**Work instruction:** Reproduce the data in its entirety, exactly as written.

**Listed records:**
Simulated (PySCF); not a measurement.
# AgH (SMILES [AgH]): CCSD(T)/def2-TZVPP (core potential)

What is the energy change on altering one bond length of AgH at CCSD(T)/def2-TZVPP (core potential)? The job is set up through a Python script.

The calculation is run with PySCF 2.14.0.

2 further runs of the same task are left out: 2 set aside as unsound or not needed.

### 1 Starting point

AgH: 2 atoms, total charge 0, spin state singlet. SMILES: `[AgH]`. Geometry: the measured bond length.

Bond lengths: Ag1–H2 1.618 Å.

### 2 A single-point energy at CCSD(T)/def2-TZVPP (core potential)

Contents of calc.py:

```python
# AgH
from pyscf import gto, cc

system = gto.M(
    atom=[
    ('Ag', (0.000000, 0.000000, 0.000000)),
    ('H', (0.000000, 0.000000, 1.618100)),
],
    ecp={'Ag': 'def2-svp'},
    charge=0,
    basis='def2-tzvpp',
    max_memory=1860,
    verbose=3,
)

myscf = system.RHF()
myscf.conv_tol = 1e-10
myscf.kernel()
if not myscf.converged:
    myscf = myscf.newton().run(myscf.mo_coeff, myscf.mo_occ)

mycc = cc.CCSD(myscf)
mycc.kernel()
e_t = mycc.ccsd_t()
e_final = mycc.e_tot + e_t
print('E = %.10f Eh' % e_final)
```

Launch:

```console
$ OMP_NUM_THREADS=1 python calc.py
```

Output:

**Exercise answer:**
Simulated (PySCF); not a measurement.
# AgH (SMILES [AgH]): CCSD(T)/def2-TZVPP (core potential)

What is the energy change on altering one bond length of AgH at CCSD(T)/def2-TZVPP (core potential)? The job is set up through a Python script.

The calculation is run with PySCF 2.14.0.

2 further runs of the same task are left out: 2 set aside as unsound or not needed.

### 1 Starting point

AgH: 2 atoms, total charge 0, spin state singlet. SMILES: `[AgH]`. Geometry: the measured bond length.

Bond lengths: Ag1–H2 1.618 Å.

### 2 A single-point energy at CCSD(T)/def2-TZVPP (core potential)

Contents of calc.py:

```python
# AgH
from pyscf import gto, cc

system = gto.M(
    atom=[
    ('Ag', (0.000000, 0.000000, 0.000000)),
    ('H', (0.000000, 0.000000, 1.618100)),
],
    ecp={'Ag': 'def2-svp'},
    charge=0,
    basis='def2-tzvpp',
    max_memory=1860,
    verbose=3,
)

myscf = system.RHF()
myscf.conv_tol = 1e-10
myscf.kernel()
if not myscf.converged:
    myscf = myscf.newton().run(myscf.mo_coeff, myscf.mo_occ)

mycc = cc.CCSD(myscf)
mycc.kernel()
e_t = mycc.ccsd_t()
e_final = mycc.e_tot + e_t
print('E = %.10f Eh' % e_final)
```

Launch:

```console
$ OMP_NUM_THREADS=1 python calc.py
```

Output:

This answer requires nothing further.